** Work item **
In full and without error, repeat the entries below.

** Record set **
+++++

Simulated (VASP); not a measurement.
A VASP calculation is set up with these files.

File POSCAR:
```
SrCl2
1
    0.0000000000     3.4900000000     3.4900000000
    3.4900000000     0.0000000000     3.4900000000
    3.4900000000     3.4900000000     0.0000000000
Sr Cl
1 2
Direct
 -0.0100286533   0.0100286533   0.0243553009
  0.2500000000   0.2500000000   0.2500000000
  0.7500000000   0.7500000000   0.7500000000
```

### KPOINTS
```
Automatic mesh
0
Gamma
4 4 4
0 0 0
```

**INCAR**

+++++

** Result **
Simulated (VASP); not a measurement.
A VASP calculation is set up with these files.

File POSCAR:
```
SrCl2
1
    0.0000000000     3.4900000000     3.4900000000
    3.4900000000     0.0000000000     3.4900000000
    3.4900000000     3.4900000000     0.0000000000
Sr Cl
1 2
Direct
 -0.0100286533   0.0100286533   0.0243553009
  0.2500000000   0.2500000000   0.2500000000
  0.7500000000   0.7500000000   0.7500000000
```

### KPOINTS
```
Automatic mesh
0
Gamma
4 4 4
0 0 0
```

**INCAR**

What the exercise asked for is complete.